(EXERCISE) Line by line, return the material below exactly as it reads.

(GIVEN RECORDS)
.....
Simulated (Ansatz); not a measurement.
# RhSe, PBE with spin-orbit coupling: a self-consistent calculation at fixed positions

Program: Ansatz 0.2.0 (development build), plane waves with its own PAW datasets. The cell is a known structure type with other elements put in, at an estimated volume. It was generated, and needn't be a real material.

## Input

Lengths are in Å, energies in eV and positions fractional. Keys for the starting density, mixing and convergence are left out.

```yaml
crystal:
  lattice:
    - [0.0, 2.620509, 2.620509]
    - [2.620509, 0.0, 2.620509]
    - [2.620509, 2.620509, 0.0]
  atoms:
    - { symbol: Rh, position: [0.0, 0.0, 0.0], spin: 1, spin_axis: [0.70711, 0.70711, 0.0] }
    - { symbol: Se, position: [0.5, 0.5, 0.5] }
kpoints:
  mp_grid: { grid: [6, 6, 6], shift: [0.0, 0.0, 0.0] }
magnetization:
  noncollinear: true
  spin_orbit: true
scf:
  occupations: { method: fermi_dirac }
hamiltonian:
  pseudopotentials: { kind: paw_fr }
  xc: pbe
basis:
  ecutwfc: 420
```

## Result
.....

(RESULT)
Simulated (Ansatz); not a measurement.
# RhSe, PBE with spin-orbit coupling: a self-consistent calculation at fixed positions

Program: Ansatz 0.2.0 (development build), plane waves with its own PAW datasets. The cell is a known structure type with other elements put in, at an estimated volume. It was generated, and needn't be a real material.

## Input

Lengths are in Å, energies in eV and positions fractional. Keys for the starting density, mixing and convergence are left out.

```yaml
crystal:
  lattice:
    - [0.0, 2.620509, 2.620509]
    - [2.620509, 0.0, 2.620509]
    - [2.620509, 2.620509, 0.0]
  atoms:
    - { symbol: Rh, position: [0.0, 0.0, 0.0], spin: 1, spin_axis: [0.70711, 0.70711, 0.0] }
    - { symbol: Se, position: [0.5, 0.5, 0.5] }
kpoints:
  mp_grid: { grid: [6, 6, 6], shift: [0.0, 0.0, 0.0] }
magnetization:
  noncollinear: true
  spin_orbit: true
scf:
  occupations: { method: fermi_dirac }
hamiltonian:
  pseudopotentials: { kind: paw_fr }
  xc: pbe
basis:
  ecutwfc: 420
```

## Result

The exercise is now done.